EXCERPTED RECORDS -

━━━

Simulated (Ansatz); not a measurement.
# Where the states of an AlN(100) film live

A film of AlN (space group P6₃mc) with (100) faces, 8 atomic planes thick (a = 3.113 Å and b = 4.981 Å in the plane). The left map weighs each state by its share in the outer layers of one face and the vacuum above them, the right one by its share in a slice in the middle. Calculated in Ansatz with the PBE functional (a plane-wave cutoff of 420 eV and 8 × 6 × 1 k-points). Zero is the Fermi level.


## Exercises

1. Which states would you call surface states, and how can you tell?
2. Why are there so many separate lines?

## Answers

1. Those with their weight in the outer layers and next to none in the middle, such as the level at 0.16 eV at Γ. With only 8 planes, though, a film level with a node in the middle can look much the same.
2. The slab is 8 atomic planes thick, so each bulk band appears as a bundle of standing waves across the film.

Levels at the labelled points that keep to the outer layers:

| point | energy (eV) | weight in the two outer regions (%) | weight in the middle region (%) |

━━━

EXERCISE -
The answer should consist of the full listing, repeated exactly.

EXERCISE OUTPUT -
Simulated (Ansatz); not a measurement.
# Where the states of an AlN(100) film live

A film of AlN (space group P6₃mc) with (100) faces, 8 atomic planes thick (a = 3.113 Å and b = 4.981 Å in the plane). The left map weighs each state by its share in the outer layers of one face and the vacuum above them, the right one by its share in a slice in the middle. Calculated in Ansatz with the PBE functional (a plane-wave cutoff of 420 eV and 8 × 6 × 1 k-points). Zero is the Fermi level.


## Exercises

1. Which states would you call surface states, and how can you tell?
2. Why are there so many separate lines?

## Answers

1. Those with their weight in the outer layers and next to none in the middle, such as the level at 0.16 eV at Γ. With only 8 planes, though, a film level with a node in the middle can look much the same.
2. The slab is 8 atomic planes thick, so each bulk band appears as a bundle of standing waves across the film.

Levels at the labelled points that keep to the outer layers:

| point | energy (eV) | weight in the two outer regions (%) | weight in the middle region (%) |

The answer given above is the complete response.